--
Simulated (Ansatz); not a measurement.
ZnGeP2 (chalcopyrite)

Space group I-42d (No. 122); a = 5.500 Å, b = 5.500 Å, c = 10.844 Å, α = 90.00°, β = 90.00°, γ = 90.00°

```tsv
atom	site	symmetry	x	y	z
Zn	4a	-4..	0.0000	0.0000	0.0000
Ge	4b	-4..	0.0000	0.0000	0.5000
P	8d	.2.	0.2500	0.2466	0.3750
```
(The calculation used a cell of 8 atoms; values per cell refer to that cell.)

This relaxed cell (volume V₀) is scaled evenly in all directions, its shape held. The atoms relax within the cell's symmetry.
--

__Brief__:
Return all the lines shown above, precisely as they stand.

__Task response__:
Simulated (Ansatz); not a measurement.
ZnGeP2 (chalcopyrite)

Space group I-42d (No. 122); a = 5.500 Å, b = 5.500 Å, c = 10.844 Å, α = 90.00°, β = 90.00°, γ = 90.00°

```tsv
atom	site	symmetry	x	y	z
Zn	4a	-4..	0.0000	0.0000	0.0000
Ge	4b	-4..	0.0000	0.0000	0.5000
P	8d	.2.	0.2500	0.2466	0.3750
```
(The calculation used a cell of 8 atoms; values per cell refer to that cell.)

This relaxed cell (volume V₀) is scaled evenly in all directions, its shape held. The atoms relax within the cell's symmetry.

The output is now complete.